Assignment: Using the data that follows, return exactly the lines from the one that contains "What does the change do to HOMO and LUMO?" through the one that contains "Not on every", ends included.

Record set:
◇ ◇ ◇ ◇ ◇
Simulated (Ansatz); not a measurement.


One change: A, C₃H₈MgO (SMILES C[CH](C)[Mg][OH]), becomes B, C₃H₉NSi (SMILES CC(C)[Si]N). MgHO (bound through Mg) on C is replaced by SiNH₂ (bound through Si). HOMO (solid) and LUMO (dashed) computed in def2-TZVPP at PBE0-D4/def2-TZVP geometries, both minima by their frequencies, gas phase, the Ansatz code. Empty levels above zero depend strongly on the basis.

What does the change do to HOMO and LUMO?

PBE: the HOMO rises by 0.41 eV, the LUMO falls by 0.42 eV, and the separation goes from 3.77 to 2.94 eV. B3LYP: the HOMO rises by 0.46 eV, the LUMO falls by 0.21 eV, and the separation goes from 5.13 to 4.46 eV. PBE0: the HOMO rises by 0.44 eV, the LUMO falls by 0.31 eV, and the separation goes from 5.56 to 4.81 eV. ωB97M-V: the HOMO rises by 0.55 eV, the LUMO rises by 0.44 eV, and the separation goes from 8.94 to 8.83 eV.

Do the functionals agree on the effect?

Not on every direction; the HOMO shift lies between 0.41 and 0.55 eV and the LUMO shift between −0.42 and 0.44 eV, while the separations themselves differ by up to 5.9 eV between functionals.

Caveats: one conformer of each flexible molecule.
◇ ◇ ◇ ◇ ◇

Exercise solution:
What does the change do to HOMO and LUMO?

PBE: the HOMO rises by 0.41 eV, the LUMO falls by 0.42 eV, and the separation goes from 3.77 to 2.94 eV. B3LYP: the HOMO rises by 0.46 eV, the LUMO falls by 0.21 eV, and the separation goes from 5.13 to 4.46 eV. PBE0: the HOMO rises by 0.44 eV, the LUMO falls by 0.31 eV, and the separation goes from 5.56 to 4.81 eV. ωB97M-V: the HOMO rises by 0.55 eV, the LUMO rises by 0.44 eV, and the separation goes from 8.94 to 8.83 eV.

Do the functionals agree on the effect?

Not on every direction; the HOMO shift lies between 0.41 and 0.55 eV and the LUMO shift between −0.42 and 0.44 eV, while the separations themselves differ by up to 5.9 eV between functionals.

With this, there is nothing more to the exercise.